Required action »
Reproduce the records in full. Alter nothing.

Records provided »
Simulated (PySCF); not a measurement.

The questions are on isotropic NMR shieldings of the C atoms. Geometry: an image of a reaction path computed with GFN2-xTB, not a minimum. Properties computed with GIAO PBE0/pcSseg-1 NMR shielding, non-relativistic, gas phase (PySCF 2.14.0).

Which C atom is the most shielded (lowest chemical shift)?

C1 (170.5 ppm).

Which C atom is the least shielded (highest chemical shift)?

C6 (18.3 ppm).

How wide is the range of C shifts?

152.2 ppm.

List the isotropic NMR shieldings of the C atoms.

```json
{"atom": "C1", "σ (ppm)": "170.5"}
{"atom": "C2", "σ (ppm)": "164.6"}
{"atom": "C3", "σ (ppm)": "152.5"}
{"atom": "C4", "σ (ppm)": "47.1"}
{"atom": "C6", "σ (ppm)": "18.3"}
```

Task output »
Simulated (PySCF); not a measurement.

The questions are on isotropic NMR shieldings of the C atoms. Geometry: an image of a reaction path computed with GFN2-xTB, not a minimum. Properties computed with GIAO PBE0/pcSseg-1 NMR shielding, non-relativistic, gas phase (PySCF 2.14.0).

Which C atom is the most shielded (lowest chemical shift)?

C1 (170.5 ppm).

Which C atom is the least shielded (highest chemical shift)?

C6 (18.3 ppm).

How wide is the range of C shifts?

152.2 ppm.

List the isotropic NMR shieldings of the C atoms.

```json
{"atom": "C1", "σ (ppm)": "170.5"}
{"atom": "C2", "σ (ppm)": "164.6"}
{"atom": "C3", "σ (ppm)": "152.5"}
{"atom": "C4", "σ (ppm)": "47.1"}
{"atom": "C6", "σ (ppm)": "18.3"}
```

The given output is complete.